ASSIGNMENT:
Make an exact copy of the lines starting at the top of the listing below and ending at the line that contains "Temperature and zero-point", inclusive.

EXERCISE DATA:
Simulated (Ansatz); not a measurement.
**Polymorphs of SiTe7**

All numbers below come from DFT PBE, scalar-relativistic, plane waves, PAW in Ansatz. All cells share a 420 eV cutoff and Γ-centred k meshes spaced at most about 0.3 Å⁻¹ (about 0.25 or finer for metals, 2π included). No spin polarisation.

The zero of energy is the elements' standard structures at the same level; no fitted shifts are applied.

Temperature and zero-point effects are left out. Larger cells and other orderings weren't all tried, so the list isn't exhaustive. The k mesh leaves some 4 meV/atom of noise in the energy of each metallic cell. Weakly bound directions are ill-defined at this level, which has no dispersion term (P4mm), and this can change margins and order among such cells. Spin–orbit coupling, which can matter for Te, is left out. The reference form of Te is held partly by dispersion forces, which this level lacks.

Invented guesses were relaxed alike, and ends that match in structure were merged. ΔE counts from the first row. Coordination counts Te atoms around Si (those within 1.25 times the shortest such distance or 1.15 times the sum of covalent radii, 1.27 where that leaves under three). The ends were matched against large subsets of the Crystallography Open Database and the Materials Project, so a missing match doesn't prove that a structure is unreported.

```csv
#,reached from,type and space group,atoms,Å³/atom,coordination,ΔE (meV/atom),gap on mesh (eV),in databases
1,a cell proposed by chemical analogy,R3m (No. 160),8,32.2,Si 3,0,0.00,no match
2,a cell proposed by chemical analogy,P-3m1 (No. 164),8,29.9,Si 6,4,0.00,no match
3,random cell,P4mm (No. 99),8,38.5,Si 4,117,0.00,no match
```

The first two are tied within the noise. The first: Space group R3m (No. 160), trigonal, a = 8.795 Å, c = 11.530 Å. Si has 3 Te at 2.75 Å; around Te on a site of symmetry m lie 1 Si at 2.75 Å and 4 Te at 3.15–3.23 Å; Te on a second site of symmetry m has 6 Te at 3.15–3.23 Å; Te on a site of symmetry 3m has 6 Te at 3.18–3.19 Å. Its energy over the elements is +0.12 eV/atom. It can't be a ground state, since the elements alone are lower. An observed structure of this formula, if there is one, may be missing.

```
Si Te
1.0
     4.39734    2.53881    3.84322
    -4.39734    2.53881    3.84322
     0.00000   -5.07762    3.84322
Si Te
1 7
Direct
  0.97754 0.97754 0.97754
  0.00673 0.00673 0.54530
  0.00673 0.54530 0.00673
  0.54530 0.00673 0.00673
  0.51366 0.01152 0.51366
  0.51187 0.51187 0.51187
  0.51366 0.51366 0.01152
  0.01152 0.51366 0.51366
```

EXPECTED ANSWER:
Simulated (Ansatz); not a measurement.
**Polymorphs of SiTe7**

All numbers below come from DFT PBE, scalar-relativistic, plane waves, PAW in Ansatz. All cells share a 420 eV cutoff and Γ-centred k meshes spaced at most about 0.3 Å⁻¹ (about 0.25 or finer for metals, 2π included). No spin polarisation.

The zero of energy is the elements' standard structures at the same level; no fitted shifts are applied.

Temperature and zero-point effects are left out. Larger cells and other orderings weren't all tried, so the list isn't exhaustive. The k mesh leaves some 4 meV/atom of noise in the energy of each metallic cell. Weakly bound directions are ill-defined at this level, which has no dispersion term (P4mm), and this can change margins and order among such cells. Spin–orbit coupling, which can matter for Te, is left out. The reference form of Te is held partly by dispersion forces, which this level lacks.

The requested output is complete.